=== WORK TASK ===
Extract the complete listing and repeat it word for word.

=== GIVEN RECORDS ===
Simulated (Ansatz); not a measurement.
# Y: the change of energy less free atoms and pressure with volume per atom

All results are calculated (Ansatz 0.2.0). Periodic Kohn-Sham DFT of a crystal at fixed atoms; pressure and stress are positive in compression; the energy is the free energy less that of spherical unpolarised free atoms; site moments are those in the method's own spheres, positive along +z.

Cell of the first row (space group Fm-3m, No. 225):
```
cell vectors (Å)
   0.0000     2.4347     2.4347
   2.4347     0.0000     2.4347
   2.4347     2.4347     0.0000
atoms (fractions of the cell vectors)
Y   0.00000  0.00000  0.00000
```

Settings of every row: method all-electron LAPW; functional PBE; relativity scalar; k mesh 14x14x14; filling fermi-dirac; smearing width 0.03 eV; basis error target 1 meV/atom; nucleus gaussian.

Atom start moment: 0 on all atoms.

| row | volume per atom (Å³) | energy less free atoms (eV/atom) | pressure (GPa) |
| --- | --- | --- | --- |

=== RESPONSE AREA ===
Simulated (Ansatz); not a measurement.
# Y: the change of energy less free atoms and pressure with volume per atom

All results are calculated (Ansatz 0.2.0). Periodic Kohn-Sham DFT of a crystal at fixed atoms; pressure and stress are positive in compression; the energy is the free energy less that of spherical unpolarised free atoms; site moments are those in the method's own spheres, positive along +z.

Cell of the first row (space group Fm-3m, No. 225):
```
cell vectors (Å)
   0.0000     2.4347     2.4347
   2.4347     0.0000     2.4347
   2.4347     2.4347     0.0000
atoms (fractions of the cell vectors)
Y   0.00000  0.00000  0.00000
```

Settings of every row: method all-electron LAPW; functional PBE; relativity scalar; k mesh 14x14x14; filling fermi-dirac; smearing width 0.03 eV; basis error target 1 meV/atom; nucleus gaussian.

Atom start moment: 0 on all atoms.

| row | volume per atom (Å³) | energy less free atoms (eV/atom) | pressure (GPa) |
| --- | --- | --- | --- |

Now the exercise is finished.